Retype exactly the lines below, beginning with the first and ending with the line where "Picked widths are" appears.

******
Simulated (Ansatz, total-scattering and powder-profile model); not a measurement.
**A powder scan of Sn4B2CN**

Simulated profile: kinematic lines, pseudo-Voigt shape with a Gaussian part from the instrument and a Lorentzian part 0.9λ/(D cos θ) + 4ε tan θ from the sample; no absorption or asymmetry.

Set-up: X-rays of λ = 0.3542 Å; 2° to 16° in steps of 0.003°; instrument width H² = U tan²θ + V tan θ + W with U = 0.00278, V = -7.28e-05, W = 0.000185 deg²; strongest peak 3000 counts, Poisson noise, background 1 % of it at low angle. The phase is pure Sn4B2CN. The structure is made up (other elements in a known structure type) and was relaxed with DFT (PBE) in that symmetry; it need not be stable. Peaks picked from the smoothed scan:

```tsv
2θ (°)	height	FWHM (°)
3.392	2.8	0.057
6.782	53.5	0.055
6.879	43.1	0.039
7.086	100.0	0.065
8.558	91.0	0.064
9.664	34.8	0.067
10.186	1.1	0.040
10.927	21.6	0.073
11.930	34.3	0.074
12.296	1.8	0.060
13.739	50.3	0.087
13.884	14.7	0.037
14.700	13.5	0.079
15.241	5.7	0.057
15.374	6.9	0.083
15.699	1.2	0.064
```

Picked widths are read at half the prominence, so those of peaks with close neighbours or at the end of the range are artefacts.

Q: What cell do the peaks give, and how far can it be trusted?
******

Written reply >>
Simulated (Ansatz, total-scattering and powder-profile model); not a measurement.
**A powder scan of Sn4B2CN**

Simulated profile: kinematic lines, pseudo-Voigt shape with a Gaussian part from the instrument and a Lorentzian part 0.9λ/(D cos θ) + 4ε tan θ from the sample; no absorption or asymmetry.

Set-up: X-rays of λ = 0.3542 Å; 2° to 16° in steps of 0.003°; instrument width H² = U tan²θ + V tan θ + W with U = 0.00278, V = -7.28e-05, W = 0.000185 deg²; strongest peak 3000 counts, Poisson noise, background 1 % of it at low angle. The phase is pure Sn4B2CN. The structure is made up (other elements in a known structure type) and was relaxed with DFT (PBE) in that symmetry; it need not be stable. Peaks picked from the smoothed scan:

```tsv
2θ (°)	height	FWHM (°)
3.392	2.8	0.057
6.782	53.5	0.055
6.879	43.1	0.039
7.086	100.0	0.065
8.558	91.0	0.064
9.664	34.8	0.067
10.186	1.1	0.040
10.927	21.6	0.073
11.930	34.3	0.074
12.296	1.8	0.060
13.739	50.3	0.087
13.884	14.7	0.037
14.700	13.5	0.079
15.241	5.7	0.057
15.374	6.9	0.083
15.699	1.2	0.064
```

Picked widths are read at half the prominence, so those of peaks with close neighbours or at the end of the range are artefacts.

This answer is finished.